• _DATA RECORDS_:
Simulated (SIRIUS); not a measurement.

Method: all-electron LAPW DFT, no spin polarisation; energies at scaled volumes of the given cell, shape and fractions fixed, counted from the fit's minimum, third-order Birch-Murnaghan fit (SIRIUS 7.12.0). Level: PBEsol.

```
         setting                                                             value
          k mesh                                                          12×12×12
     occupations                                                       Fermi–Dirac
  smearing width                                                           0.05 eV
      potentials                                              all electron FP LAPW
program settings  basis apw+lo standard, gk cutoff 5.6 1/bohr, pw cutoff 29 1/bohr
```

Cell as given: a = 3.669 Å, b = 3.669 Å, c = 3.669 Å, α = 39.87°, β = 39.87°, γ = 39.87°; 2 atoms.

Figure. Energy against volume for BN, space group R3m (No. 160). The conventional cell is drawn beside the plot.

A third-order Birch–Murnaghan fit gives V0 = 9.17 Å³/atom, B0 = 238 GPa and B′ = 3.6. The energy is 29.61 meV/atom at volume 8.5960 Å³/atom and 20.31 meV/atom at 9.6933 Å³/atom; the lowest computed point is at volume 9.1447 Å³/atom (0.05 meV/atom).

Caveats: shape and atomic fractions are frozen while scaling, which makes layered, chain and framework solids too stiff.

• _WORK TASK_:
When the line with "Figure. Energy against" is reached in the data above, start copying there, and copy each line exactly until the line with "A third-order Birch–Murnaghan" has been copied; copy nothing else.

• _WRITTEN ANSWER_:
Figure. Energy against volume for BN, space group R3m (No. 160). The conventional cell is drawn beside the plot.

A third-order Birch–Murnaghan fit gives V0 = 9.17 Å³/atom, B0 = 238 GPa and B′ = 3.6. The energy is 29.61 meV/atom at volume 8.5960 Å³/atom and 20.31 meV/atom at 9.6933 Å³/atom; the lowest computed point is at volume 9.1447 Å³/atom (0.05 meV/atom).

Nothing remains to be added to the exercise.